Required action
Repeat every entry exactly as given.

Information supplied
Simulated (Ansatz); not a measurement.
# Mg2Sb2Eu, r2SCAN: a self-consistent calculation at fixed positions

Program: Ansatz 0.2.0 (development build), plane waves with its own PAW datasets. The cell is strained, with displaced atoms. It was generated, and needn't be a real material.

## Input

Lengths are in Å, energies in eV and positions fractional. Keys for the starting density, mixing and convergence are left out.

Result
Simulated (Ansatz); not a measurement.
# Mg2Sb2Eu, r2SCAN: a self-consistent calculation at fixed positions

Program: Ansatz 0.2.0 (development build), plane waves with its own PAW datasets. The cell is strained, with displaced atoms. It was generated, and needn't be a real material.

## Input

Lengths are in Å, energies in eV and positions fractional. Keys for the starting density, mixing and convergence are left out.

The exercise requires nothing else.